[DATA SECTION]
• • • • • • •

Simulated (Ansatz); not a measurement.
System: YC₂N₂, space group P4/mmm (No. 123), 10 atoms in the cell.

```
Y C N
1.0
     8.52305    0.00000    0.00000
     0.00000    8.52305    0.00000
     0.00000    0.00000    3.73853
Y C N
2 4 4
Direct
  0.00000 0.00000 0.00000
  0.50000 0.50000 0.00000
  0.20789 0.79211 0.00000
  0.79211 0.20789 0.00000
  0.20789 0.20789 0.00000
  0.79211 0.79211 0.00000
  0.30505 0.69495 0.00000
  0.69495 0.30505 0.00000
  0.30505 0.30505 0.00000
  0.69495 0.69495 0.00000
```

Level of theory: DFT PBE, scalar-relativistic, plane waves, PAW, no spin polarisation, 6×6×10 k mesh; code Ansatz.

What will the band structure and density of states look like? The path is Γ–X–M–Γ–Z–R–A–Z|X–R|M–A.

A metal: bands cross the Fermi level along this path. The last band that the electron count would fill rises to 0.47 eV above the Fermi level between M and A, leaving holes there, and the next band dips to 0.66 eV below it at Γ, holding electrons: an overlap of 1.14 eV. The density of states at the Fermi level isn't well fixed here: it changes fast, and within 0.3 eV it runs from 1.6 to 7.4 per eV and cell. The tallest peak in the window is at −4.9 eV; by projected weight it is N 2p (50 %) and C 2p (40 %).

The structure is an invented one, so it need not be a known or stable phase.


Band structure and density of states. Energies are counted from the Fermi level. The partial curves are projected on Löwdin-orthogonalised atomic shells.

• • • • • • •

[WORK ORDER]
Each line in the data is to be written out precisely.

[TASK OUTPUT]
Simulated (Ansatz); not a measurement.
System: YC₂N₂, space group P4/mmm (No. 123), 10 atoms in the cell.

```
Y C N
1.0
     8.52305    0.00000    0.00000
     0.00000    8.52305    0.00000
     0.00000    0.00000    3.73853
Y C N
2 4 4
Direct
  0.00000 0.00000 0.00000
  0.50000 0.50000 0.00000
  0.20789 0.79211 0.00000
  0.79211 0.20789 0.00000
  0.20789 0.20789 0.00000
  0.79211 0.79211 0.00000
  0.30505 0.69495 0.00000
  0.69495 0.30505 0.00000
  0.30505 0.30505 0.00000
  0.69495 0.69495 0.00000
```

Level of theory: DFT PBE, scalar-relativistic, plane waves, PAW, no spin polarisation, 6×6×10 k mesh; code Ansatz.

What will the band structure and density of states look like? The path is Γ–X–M–Γ–Z–R–A–Z|X–R|M–A.

A metal: bands cross the Fermi level along this path. The last band that the electron count would fill rises to 0.47 eV above the Fermi level between M and A, leaving holes there, and the next band dips to 0.66 eV below it at Γ, holding electrons: an overlap of 1.14 eV. The density of states at the Fermi level isn't well fixed here: it changes fast, and within 0.3 eV it runs from 1.6 to 7.4 per eV and cell. The tallest peak in the window is at −4.9 eV; by projected weight it is N 2p (50 %) and C 2p (40 %).

The structure is an invented one, so it need not be a known or stable phase.


Band structure and density of states. Energies are counted from the Fermi level. The partial curves are projected on Löwdin-orthogonalised atomic shells.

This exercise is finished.